▶
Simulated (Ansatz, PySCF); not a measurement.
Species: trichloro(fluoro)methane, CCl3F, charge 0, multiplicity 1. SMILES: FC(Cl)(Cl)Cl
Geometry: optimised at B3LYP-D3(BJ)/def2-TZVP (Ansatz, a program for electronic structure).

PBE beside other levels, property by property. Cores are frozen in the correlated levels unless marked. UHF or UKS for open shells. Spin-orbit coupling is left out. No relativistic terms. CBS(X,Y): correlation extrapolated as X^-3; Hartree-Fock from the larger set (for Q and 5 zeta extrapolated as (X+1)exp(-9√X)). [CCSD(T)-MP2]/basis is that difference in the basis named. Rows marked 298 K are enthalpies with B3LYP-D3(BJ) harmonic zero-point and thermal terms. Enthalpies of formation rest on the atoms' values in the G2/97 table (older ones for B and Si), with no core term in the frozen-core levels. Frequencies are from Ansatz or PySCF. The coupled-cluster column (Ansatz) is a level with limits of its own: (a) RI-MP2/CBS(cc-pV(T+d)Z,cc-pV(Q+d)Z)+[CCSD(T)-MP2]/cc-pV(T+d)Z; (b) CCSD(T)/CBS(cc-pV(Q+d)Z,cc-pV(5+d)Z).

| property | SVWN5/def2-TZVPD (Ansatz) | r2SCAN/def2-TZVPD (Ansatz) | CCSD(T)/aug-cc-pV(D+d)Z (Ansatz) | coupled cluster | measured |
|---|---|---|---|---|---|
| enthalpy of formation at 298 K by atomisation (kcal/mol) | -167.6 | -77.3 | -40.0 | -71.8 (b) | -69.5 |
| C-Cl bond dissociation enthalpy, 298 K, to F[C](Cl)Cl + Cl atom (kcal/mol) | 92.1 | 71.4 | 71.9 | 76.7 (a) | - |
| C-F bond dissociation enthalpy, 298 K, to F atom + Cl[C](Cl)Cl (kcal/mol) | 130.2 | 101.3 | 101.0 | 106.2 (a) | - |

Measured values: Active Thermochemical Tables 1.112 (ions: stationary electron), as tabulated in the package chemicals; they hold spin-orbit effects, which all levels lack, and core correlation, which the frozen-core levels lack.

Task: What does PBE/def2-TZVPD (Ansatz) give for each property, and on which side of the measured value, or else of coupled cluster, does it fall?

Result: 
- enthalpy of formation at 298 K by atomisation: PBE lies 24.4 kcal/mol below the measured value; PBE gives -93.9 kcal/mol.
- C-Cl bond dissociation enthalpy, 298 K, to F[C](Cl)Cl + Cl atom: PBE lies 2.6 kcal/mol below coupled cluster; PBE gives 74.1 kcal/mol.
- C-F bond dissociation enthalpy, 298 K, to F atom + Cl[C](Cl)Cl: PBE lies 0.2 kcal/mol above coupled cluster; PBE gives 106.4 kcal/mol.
◀

Word for word, repeat the data from its first line through the line with "71.9 | 76.7 (a) | - |", including both of those lines and no others.

■ PROBLEM SOLUTION ■
Simulated (Ansatz, PySCF); not a measurement.
Species: trichloro(fluoro)methane, CCl3F, charge 0, multiplicity 1. SMILES: FC(Cl)(Cl)Cl
Geometry: optimised at B3LYP-D3(BJ)/def2-TZVP (Ansatz, a program for electronic structure).

PBE beside other levels, property by property. Cores are frozen in the correlated levels unless marked. UHF or UKS for open shells. Spin-orbit coupling is left out. No relativistic terms. CBS(X,Y): correlation extrapolated as X^-3; Hartree-Fock from the larger set (for Q and 5 zeta extrapolated as (X+1)exp(-9√X)). [CCSD(T)-MP2]/basis is that difference in the basis named. Rows marked 298 K are enthalpies with B3LYP-D3(BJ) harmonic zero-point and thermal terms. Enthalpies of formation rest on the atoms' values in the G2/97 table (older ones for B and Si), with no core term in the frozen-core levels. Frequencies are from Ansatz or PySCF. The coupled-cluster column (Ansatz) is a level with limits of its own: (a) RI-MP2/CBS(cc-pV(T+d)Z,cc-pV(Q+d)Z)+[CCSD(T)-MP2]/cc-pV(T+d)Z; (b) CCSD(T)/CBS(cc-pV(Q+d)Z,cc-pV(5+d)Z).

| property | SVWN5/def2-TZVPD (Ansatz) | r2SCAN/def2-TZVPD (Ansatz) | CCSD(T)/aug-cc-pV(D+d)Z (Ansatz) | coupled cluster | measured |
|---|---|---|---|---|---|
| enthalpy of formation at 298 K by atomisation (kcal/mol) | -167.6 | -77.3 | -40.0 | -71.8 (b) | -69.5 |
| C-Cl bond dissociation enthalpy, 298 K, to F[C](Cl)Cl + Cl atom (kcal/mol) | 92.1 | 71.4 | 71.9 | 76.7 (a) | - |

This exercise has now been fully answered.